# WORK INSTRUCTION
What you return must be the complete listing, unchanged.

———

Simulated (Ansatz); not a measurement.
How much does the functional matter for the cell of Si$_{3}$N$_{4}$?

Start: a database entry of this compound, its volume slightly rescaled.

———

# TASK RESPONSE
Simulated (Ansatz); not a measurement.
How much does the functional matter for the cell of Si$_{3}$N$_{4}$?

Start: a database entry of this compound, its volume slightly rescaled.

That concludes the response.